**ACTIVITY**. Repeat exactly each line of the data provided below.

THE DATA below:

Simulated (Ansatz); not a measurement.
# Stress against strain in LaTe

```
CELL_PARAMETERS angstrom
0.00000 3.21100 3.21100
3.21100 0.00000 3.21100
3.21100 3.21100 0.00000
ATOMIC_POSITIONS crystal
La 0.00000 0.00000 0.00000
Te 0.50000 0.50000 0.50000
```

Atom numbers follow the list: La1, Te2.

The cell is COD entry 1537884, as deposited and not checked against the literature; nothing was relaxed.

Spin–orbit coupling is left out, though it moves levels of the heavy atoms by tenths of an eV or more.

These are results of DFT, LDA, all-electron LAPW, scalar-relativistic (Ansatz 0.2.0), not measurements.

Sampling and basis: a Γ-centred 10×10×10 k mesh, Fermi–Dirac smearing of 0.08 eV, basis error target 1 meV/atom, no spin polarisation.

End of THE DATA.

**EXERCISE SOLUTION**.
Simulated (Ansatz); not a measurement.
# Stress against strain in LaTe

```
CELL_PARAMETERS angstrom
0.00000 3.21100 3.21100
3.21100 0.00000 3.21100
3.21100 3.21100 0.00000
ATOMIC_POSITIONS crystal
La 0.00000 0.00000 0.00000
Te 0.50000 0.50000 0.50000
```

Atom numbers follow the list: La1, Te2.

The cell is COD entry 1537884, as deposited and not checked against the literature; nothing was relaxed.

Spin–orbit coupling is left out, though it moves levels of the heavy atoms by tenths of an eV or more.

These are results of DFT, LDA, all-electron LAPW, scalar-relativistic (Ansatz 0.2.0), not measurements.

Sampling and basis: a Γ-centred 10×10×10 k mesh, Fermi–Dirac smearing of 0.08 eV, basis error target 1 meV/atom, no spin polarisation.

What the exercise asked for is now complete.